REQUIRED ACTION:
In the listing that follows, the lines starting at the one containing "### 1. Set-up" and ending at the one containing "### 2. 96 empty bands, screening to 21 eV" are to be returned exactly, both boundary lines included, and no others.

DATA SECTION:
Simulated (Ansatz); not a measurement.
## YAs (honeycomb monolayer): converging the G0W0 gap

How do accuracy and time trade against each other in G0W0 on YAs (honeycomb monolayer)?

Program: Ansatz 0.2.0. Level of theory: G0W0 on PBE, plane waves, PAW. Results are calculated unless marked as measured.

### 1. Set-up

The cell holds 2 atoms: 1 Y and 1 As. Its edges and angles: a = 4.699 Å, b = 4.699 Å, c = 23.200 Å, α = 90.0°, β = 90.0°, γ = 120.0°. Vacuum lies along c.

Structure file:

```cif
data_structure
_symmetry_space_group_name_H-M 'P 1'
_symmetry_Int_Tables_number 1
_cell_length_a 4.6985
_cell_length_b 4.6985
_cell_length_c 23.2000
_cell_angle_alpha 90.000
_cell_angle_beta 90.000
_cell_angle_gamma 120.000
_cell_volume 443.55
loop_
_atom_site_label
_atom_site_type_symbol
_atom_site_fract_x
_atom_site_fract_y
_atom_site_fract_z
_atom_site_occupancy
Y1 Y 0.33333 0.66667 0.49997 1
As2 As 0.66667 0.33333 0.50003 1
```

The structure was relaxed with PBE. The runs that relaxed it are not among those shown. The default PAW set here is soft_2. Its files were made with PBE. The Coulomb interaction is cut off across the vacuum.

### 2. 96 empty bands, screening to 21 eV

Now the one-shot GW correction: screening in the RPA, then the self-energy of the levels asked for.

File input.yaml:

ANSWER AREA:
### 1. Set-up

The cell holds 2 atoms: 1 Y and 1 As. Its edges and angles: a = 4.699 Å, b = 4.699 Å, c = 23.200 Å, α = 90.0°, β = 90.0°, γ = 120.0°. Vacuum lies along c.

Structure file:

```cif
data_structure
_symmetry_space_group_name_H-M 'P 1'
_symmetry_Int_Tables_number 1
_cell_length_a 4.6985
_cell_length_b 4.6985
_cell_length_c 23.2000
_cell_angle_alpha 90.000
_cell_angle_beta 90.000
_cell_angle_gamma 120.000
_cell_volume 443.55
loop_
_atom_site_label
_atom_site_type_symbol
_atom_site_fract_x
_atom_site_fract_y
_atom_site_fract_z
_atom_site_occupancy
Y1 Y 0.33333 0.66667 0.49997 1
As2 As 0.66667 0.33333 0.50003 1
```

The structure was relaxed with PBE. The runs that relaxed it are not among those shown. The default PAW set here is soft_2. Its files were made with PBE. The Coulomb interaction is cut off across the vacuum.

### 2. 96 empty bands, screening to 21 eV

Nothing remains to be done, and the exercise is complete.